Brief: The answer should reproduce the listing below character for character.

· · · · · · ·

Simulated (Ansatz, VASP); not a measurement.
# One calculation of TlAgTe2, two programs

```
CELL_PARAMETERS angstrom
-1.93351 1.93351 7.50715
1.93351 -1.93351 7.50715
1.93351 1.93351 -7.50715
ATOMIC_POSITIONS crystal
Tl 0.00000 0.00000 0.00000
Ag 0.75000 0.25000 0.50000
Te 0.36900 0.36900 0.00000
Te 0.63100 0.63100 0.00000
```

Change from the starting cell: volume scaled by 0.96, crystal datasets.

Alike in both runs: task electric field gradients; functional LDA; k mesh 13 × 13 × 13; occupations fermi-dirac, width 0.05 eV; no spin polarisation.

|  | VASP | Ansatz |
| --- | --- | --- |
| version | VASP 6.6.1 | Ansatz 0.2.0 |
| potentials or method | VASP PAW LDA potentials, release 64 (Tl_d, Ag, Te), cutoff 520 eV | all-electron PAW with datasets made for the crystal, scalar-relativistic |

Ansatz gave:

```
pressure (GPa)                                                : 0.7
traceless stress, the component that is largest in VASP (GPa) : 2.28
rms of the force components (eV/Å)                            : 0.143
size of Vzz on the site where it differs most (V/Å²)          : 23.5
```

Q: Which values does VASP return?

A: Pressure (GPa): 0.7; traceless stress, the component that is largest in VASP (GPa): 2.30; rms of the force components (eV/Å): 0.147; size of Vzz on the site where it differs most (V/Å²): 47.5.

· · · · · · ·

Exercise result:
Simulated (Ansatz, VASP); not a measurement.
# One calculation of TlAgTe2, two programs

```
CELL_PARAMETERS angstrom
-1.93351 1.93351 7.50715
1.93351 -1.93351 7.50715
1.93351 1.93351 -7.50715
ATOMIC_POSITIONS crystal
Tl 0.00000 0.00000 0.00000
Ag 0.75000 0.25000 0.50000
Te 0.36900 0.36900 0.00000
Te 0.63100 0.63100 0.00000
```

Change from the starting cell: volume scaled by 0.96, crystal datasets.

Alike in both runs: task electric field gradients; functional LDA; k mesh 13 × 13 × 13; occupations fermi-dirac, width 0.05 eV; no spin polarisation.

|  | VASP | Ansatz |
| --- | --- | --- |
| version | VASP 6.6.1 | Ansatz 0.2.0 |
| potentials or method | VASP PAW LDA potentials, release 64 (Tl_d, Ag, Te), cutoff 520 eV | all-electron PAW with datasets made for the crystal, scalar-relativistic |

Ansatz gave:

```
pressure (GPa)                                                : 0.7
traceless stress, the component that is largest in VASP (GPa) : 2.28
rms of the force components (eV/Å)                            : 0.143
size of Vzz on the site where it differs most (V/Å²)          : 23.5
```

Q: Which values does VASP return?

A: Pressure (GPa): 0.7; traceless stress, the component that is largest in VASP (GPa): 2.30; rms of the force components (eV/Å): 0.147; size of Vzz on the site where it differs most (V/Å²): 47.5.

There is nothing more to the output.